>>

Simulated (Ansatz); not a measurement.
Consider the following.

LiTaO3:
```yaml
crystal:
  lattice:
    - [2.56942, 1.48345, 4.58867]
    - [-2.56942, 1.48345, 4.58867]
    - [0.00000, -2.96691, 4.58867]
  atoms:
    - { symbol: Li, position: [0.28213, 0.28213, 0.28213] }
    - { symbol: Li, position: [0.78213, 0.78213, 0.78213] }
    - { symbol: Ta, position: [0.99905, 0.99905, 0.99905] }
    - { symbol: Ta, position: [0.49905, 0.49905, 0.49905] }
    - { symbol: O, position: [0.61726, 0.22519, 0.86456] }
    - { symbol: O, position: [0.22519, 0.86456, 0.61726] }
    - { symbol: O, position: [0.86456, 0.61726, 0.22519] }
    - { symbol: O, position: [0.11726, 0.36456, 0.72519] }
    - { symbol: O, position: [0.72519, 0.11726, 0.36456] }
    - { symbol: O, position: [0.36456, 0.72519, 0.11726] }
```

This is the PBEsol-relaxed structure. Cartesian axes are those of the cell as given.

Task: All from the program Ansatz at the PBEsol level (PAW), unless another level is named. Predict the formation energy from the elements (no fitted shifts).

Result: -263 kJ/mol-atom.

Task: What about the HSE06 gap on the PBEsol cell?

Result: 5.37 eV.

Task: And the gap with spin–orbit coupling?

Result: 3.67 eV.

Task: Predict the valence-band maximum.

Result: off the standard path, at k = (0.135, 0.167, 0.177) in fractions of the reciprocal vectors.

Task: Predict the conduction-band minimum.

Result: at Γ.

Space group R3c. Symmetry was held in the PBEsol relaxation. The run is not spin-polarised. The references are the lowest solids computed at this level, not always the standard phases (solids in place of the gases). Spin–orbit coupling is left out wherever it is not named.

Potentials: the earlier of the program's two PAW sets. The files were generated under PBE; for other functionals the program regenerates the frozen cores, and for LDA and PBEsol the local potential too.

<<

ASSIGNMENT >> Begin at the line that has "Task: All from" in the entries above; stop after the line that has "Task: And the gap with spin–orbit coupling?". Transcribe exactly those lines and no others.

TASK OUTPUT >>
Task: All from the program Ansatz at the PBEsol level (PAW), unless another level is named. Predict the formation energy from the elements (no fitted shifts).

Result: -263 kJ/mol-atom.

Task: What about the HSE06 gap on the PBEsol cell?

Result: 5.37 eV.

Task: And the gap with spin–orbit coupling?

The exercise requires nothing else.